EXTRACTED DATA Block Start
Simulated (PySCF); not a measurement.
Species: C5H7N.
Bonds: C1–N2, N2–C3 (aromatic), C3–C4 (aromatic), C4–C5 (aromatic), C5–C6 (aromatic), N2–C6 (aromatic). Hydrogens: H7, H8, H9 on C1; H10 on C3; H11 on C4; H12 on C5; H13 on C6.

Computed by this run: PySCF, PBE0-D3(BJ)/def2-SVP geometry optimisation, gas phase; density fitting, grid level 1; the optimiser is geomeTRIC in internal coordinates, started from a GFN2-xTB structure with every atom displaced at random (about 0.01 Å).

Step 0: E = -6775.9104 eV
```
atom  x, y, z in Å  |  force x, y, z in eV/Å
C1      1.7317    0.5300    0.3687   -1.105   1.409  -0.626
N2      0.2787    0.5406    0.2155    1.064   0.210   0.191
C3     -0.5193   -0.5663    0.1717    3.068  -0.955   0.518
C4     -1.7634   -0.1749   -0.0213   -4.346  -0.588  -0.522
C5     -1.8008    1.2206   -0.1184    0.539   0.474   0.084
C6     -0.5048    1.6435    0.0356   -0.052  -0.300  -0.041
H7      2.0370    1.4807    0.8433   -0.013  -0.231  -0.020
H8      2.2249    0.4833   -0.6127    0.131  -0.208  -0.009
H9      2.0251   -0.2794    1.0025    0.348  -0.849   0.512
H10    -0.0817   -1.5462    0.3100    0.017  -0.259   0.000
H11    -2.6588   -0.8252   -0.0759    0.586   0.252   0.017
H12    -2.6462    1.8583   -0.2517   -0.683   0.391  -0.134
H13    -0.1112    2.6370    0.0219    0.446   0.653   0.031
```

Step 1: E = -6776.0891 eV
EXTRACTED DATA Block End

TASK ITEM »
Beginning with the very first line of the material, please return exactly each line down to and including the one with "Bonds: C1–N2, N2–C3".

EXPECTED ANSWER »
Simulated (PySCF); not a measurement.
Species: C5H7N.
Bonds: C1–N2, N2–C3 (aromatic), C3–C4 (aromatic), C4–C5 (aromatic), C5–C6 (aromatic), N2–C6 (aromatic). Hydrogens: H7, H8, H9 on C1; H10 on C3; H11 on C4; H12 on C5; H13 on C6.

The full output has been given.